Entries supplied:
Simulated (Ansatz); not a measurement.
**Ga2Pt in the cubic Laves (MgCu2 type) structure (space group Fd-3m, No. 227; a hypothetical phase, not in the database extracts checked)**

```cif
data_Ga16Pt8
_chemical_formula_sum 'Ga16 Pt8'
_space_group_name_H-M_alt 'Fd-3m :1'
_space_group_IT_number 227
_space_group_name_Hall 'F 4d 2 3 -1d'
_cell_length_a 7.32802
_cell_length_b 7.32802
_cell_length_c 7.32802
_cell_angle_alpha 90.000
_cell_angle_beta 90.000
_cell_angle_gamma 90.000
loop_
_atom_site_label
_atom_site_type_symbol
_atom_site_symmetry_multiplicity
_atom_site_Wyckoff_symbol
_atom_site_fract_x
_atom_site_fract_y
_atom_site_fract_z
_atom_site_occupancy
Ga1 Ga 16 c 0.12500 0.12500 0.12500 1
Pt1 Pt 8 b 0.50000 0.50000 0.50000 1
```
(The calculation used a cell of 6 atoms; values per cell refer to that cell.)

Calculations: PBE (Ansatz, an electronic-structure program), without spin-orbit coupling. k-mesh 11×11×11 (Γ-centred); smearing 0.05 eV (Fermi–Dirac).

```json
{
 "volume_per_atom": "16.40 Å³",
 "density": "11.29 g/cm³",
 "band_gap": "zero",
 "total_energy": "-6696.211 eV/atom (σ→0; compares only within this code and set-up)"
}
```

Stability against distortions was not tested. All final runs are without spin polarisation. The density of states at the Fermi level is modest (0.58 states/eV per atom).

Work task: In exact wording, restate the lines of the data above from the first through the one holding "(The calculation used", and stop after that line.

Response box:
Simulated (Ansatz); not a measurement.
**Ga2Pt in the cubic Laves (MgCu2 type) structure (space group Fd-3m, No. 227; a hypothetical phase, not in the database extracts checked)**

```cif
data_Ga16Pt8
_chemical_formula_sum 'Ga16 Pt8'
_space_group_name_H-M_alt 'Fd-3m :1'
_space_group_IT_number 227
_space_group_name_Hall 'F 4d 2 3 -1d'
_cell_length_a 7.32802
_cell_length_b 7.32802
_cell_length_c 7.32802
_cell_angle_alpha 90.000
_cell_angle_beta 90.000
_cell_angle_gamma 90.000
loop_
_atom_site_label
_atom_site_type_symbol
_atom_site_symmetry_multiplicity
_atom_site_Wyckoff_symbol
_atom_site_fract_x
_atom_site_fract_y
_atom_site_fract_z
_atom_site_occupancy
Ga1 Ga 16 c 0.12500 0.12500 0.12500 1
Pt1 Pt 8 b 0.50000 0.50000 0.50000 1
```
(The calculation used a cell of 6 atoms; values per cell refer to that cell.)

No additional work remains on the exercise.